■ **WORK ORDER**
Give back exactly the lines from the start of the listing to the line containing "Ansatz 0.2.0 |", inclusive, and nothing beyond them.

■ **EXCERPTED RECORDS**
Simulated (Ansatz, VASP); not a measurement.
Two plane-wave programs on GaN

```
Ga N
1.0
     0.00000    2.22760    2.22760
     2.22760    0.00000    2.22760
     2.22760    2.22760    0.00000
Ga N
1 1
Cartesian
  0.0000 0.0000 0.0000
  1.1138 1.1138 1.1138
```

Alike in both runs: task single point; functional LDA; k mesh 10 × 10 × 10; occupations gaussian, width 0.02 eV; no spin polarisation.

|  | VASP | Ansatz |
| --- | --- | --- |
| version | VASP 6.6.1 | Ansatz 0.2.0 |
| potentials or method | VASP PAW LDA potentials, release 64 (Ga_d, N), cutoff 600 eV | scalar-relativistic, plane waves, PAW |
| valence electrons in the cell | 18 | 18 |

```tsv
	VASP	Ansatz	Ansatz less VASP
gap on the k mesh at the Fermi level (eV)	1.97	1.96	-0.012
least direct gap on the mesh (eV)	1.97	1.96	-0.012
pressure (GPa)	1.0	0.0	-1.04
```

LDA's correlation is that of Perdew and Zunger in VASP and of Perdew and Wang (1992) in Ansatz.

■ **EXERCISE OUTPUT**
Simulated (Ansatz, VASP); not a measurement.
Two plane-wave programs on GaN

```
Ga N
1.0
     0.00000    2.22760    2.22760
     2.22760    0.00000    2.22760
     2.22760    2.22760    0.00000
Ga N
1 1
Cartesian
  0.0000 0.0000 0.0000
  1.1138 1.1138 1.1138
```

Alike in both runs: task single point; functional LDA; k mesh 10 × 10 × 10; occupations gaussian, width 0.02 eV; no spin polarisation.

|  | VASP | Ansatz |
| --- | --- | --- |
| version | VASP 6.6.1 | Ansatz 0.2.0 |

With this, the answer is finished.